**Supplied records**
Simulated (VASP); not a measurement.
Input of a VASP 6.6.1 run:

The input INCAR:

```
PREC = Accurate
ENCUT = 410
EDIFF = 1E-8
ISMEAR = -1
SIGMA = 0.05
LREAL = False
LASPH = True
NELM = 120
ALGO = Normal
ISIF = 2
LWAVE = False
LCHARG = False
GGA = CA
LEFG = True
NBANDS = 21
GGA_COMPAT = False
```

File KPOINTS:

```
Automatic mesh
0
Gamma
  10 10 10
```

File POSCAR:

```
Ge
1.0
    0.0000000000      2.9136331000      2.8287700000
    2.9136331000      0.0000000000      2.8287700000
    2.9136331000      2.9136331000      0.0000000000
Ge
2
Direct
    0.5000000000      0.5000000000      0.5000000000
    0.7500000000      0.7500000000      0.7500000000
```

**Work item**
Copy every record verbatim.

**Response area**
Simulated (VASP); not a measurement.
Input of a VASP 6.6.1 run:

The input INCAR:

```
PREC = Accurate
ENCUT = 410
EDIFF = 1E-8
ISMEAR = -1
SIGMA = 0.05
LREAL = False
LASPH = True
NELM = 120
ALGO = Normal
ISIF = 2
LWAVE = False
LCHARG = False
GGA = CA
LEFG = True
NBANDS = 21
GGA_COMPAT = False
```

File KPOINTS:

```
Automatic mesh
0
Gamma
  10 10 10
```

File POSCAR:

```
Ge
1.0
    0.0000000000      2.9136331000      2.8287700000
    2.9136331000      0.0000000000      2.8287700000
    2.9136331000      2.9136331000      0.0000000000
Ge
2
Direct
    0.5000000000      0.5000000000      0.5000000000
    0.7500000000      0.7500000000      0.7500000000
```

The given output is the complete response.